[[ Input data, beginning ]]
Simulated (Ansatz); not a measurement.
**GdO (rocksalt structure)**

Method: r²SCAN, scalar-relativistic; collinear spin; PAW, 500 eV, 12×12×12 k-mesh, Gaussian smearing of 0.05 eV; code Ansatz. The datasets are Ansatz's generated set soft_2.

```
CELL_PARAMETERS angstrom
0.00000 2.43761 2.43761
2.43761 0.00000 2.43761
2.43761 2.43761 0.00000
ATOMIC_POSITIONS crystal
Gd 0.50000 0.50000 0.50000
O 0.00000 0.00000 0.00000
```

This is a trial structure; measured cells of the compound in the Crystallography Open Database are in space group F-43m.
[[ Input data, end ]]

Please give back all of the records exactly as written.

Response area:
Simulated (Ansatz); not a measurement.
**GdO (rocksalt structure)**

Method: r²SCAN, scalar-relativistic; collinear spin; PAW, 500 eV, 12×12×12 k-mesh, Gaussian smearing of 0.05 eV; code Ansatz. The datasets are Ansatz's generated set soft_2.

```
CELL_PARAMETERS angstrom
0.00000 2.43761 2.43761
2.43761 0.00000 2.43761
2.43761 2.43761 0.00000
ATOMIC_POSITIONS crystal
Gd 0.50000 0.50000 0.50000
O 0.00000 0.00000 0.00000
```

This is a trial structure; measured cells of the compound in the Crystallography Open Database are in space group F-43m.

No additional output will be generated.